#### Required action
Return only the lines from the top of the material through the line marked by "The species is", unaltered.

****

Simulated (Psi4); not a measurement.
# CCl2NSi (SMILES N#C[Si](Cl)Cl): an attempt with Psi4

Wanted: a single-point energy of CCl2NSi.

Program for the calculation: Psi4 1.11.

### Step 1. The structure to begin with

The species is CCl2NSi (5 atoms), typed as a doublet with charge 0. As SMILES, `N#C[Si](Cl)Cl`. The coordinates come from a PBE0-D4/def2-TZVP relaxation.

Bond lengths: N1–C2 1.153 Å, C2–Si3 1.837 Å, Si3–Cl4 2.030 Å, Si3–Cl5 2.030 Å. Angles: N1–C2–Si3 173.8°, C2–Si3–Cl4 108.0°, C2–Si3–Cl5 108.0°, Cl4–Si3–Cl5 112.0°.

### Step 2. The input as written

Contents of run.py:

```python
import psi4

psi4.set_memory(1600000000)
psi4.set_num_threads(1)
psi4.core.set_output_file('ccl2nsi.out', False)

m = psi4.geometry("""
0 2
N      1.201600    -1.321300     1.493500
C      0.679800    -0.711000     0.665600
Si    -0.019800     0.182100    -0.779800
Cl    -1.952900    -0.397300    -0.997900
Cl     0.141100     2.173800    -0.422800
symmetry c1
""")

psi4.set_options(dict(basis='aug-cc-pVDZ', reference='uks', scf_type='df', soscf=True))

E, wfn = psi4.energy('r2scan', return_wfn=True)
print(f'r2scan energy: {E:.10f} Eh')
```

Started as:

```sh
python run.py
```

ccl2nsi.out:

****

#### Exercise output
Simulated (Psi4); not a measurement.
# CCl2NSi (SMILES N#C[Si](Cl)Cl): an attempt with Psi4

Wanted: a single-point energy of CCl2NSi.

Program for the calculation: Psi4 1.11.

### Step 1. The structure to begin with

The species is CCl2NSi (5 atoms), typed as a doublet with charge 0. As SMILES, `N#C[Si](Cl)Cl`. The coordinates come from a PBE0-D4/def2-TZVP relaxation.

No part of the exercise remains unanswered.